★ ★ ★ ★ ★ ★ ★
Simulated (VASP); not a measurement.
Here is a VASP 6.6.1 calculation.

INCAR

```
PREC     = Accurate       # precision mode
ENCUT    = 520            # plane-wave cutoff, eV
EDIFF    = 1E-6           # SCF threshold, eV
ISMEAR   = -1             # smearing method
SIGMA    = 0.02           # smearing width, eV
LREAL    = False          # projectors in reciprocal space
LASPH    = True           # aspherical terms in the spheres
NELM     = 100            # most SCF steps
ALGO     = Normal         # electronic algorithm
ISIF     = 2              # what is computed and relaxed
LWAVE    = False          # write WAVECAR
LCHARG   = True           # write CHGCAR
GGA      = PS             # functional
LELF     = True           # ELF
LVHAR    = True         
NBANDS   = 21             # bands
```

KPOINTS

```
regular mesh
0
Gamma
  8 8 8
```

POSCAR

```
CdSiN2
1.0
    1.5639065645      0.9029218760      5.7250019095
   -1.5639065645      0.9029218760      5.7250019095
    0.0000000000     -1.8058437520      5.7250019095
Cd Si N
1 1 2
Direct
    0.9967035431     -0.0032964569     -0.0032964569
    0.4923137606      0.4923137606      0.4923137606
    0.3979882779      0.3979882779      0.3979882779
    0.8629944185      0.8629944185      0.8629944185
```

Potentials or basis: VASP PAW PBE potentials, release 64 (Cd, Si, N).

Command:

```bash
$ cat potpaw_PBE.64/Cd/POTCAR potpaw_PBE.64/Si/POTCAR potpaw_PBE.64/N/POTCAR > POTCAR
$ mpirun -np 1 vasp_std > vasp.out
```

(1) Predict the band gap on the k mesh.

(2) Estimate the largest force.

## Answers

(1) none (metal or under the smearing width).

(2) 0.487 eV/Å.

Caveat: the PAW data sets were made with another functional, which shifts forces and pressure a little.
★ ★ ★ ★ ★ ★ ★

Return, please, the lines of the data from the first through the line containing "(2) 0.487 eV/Å.", both kept, exactly as they stand and nothing more.

◆ EXERCISE ANSWER:
Simulated (VASP); not a measurement.
Here is a VASP 6.6.1 calculation.

INCAR

```
PREC     = Accurate       # precision mode
ENCUT    = 520            # plane-wave cutoff, eV
EDIFF    = 1E-6           # SCF threshold, eV
ISMEAR   = -1             # smearing method
SIGMA    = 0.02           # smearing width, eV
LREAL    = False          # projectors in reciprocal space
LASPH    = True           # aspherical terms in the spheres
NELM     = 100            # most SCF steps
ALGO     = Normal         # electronic algorithm
ISIF     = 2              # what is computed and relaxed
LWAVE    = False          # write WAVECAR
LCHARG   = True           # write CHGCAR
GGA      = PS             # functional
LELF     = True           # ELF
LVHAR    = True         
NBANDS   = 21             # bands
```

KPOINTS

```
regular mesh
0
Gamma
  8 8 8
```

POSCAR

```
CdSiN2
1.0
    1.5639065645      0.9029218760      5.7250019095
   -1.5639065645      0.9029218760      5.7250019095
    0.0000000000     -1.8058437520      5.7250019095
Cd Si N
1 1 2
Direct
    0.9967035431     -0.0032964569     -0.0032964569
    0.4923137606      0.4923137606      0.4923137606
    0.3979882779      0.3979882779      0.3979882779
    0.8629944185      0.8629944185      0.8629944185
```

Potentials or basis: VASP PAW PBE potentials, release 64 (Cd, Si, N).

Command:

```bash
$ cat potpaw_PBE.64/Cd/POTCAR potpaw_PBE.64/Si/POTCAR potpaw_PBE.64/N/POTCAR > POTCAR
$ mpirun -np 1 vasp_std > vasp.out
```

(1) Predict the band gap on the k mesh.

(2) Estimate the largest force.

## Answers

(1) none (metal or under the smearing width).

(2) 0.487 eV/Å.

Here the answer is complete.